(BRIEF) The answer is to be the data below, written out in full and exactly.

══ EXTRACTED DATA

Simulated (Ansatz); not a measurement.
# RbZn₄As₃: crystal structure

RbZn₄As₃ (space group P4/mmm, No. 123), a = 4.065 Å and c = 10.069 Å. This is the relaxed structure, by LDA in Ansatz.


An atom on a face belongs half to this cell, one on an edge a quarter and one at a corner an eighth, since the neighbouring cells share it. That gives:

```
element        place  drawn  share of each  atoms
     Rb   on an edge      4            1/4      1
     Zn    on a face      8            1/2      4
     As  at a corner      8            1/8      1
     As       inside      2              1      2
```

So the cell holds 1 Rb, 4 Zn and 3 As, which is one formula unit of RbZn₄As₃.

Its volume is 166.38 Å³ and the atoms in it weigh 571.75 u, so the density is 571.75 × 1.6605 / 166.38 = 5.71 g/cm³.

════

(EXPECTED ANSWER)
Simulated (Ansatz); not a measurement.
# RbZn₄As₃: crystal structure

RbZn₄As₃ (space group P4/mmm, No. 123), a = 4.065 Å and c = 10.069 Å. This is the relaxed structure, by LDA in Ansatz.


An atom on a face belongs half to this cell, one on an edge a quarter and one at a corner an eighth, since the neighbouring cells share it. That gives:

```
element        place  drawn  share of each  atoms
     Rb   on an edge      4            1/4      1
     Zn    on a face      8            1/2      4
     As  at a corner      8            1/8      1
     As       inside      2              1      2
```

So the cell holds 1 Rb, 4 Zn and 3 As, which is one formula unit of RbZn₄As₃.

Its volume is 166.38 Å³ and the atoms in it weigh 571.75 u, so the density is 571.75 × 1.6605 / 166.38 = 5.71 g/cm³.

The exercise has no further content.